------------------------------------

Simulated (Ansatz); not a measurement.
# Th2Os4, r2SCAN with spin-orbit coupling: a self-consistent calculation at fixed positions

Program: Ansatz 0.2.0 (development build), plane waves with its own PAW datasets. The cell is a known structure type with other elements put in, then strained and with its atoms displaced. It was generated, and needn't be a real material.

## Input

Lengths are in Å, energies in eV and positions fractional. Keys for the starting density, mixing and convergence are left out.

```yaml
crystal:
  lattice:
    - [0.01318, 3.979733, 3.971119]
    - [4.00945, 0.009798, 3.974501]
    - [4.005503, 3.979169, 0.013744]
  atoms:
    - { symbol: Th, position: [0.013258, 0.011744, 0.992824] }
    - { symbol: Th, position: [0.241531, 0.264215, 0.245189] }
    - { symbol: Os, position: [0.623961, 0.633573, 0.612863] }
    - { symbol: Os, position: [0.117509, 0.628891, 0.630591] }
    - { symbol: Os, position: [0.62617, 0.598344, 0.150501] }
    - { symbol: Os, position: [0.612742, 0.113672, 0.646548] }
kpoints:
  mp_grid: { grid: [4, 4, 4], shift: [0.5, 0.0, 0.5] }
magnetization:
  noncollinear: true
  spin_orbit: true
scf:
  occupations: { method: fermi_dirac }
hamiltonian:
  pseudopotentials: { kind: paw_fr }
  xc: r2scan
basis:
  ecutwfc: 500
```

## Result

------------------------------------

#### ASSIGNED TASK
Your output is to be the lines of the listing, exact and complete, starting at the first and ending with the line that contains "# Th2Os4, r2SCAN".

#### ANSWER SPACE
Simulated (Ansatz); not a measurement.
# Th2Os4, r2SCAN with spin-orbit coupling: a self-consistent calculation at fixed positions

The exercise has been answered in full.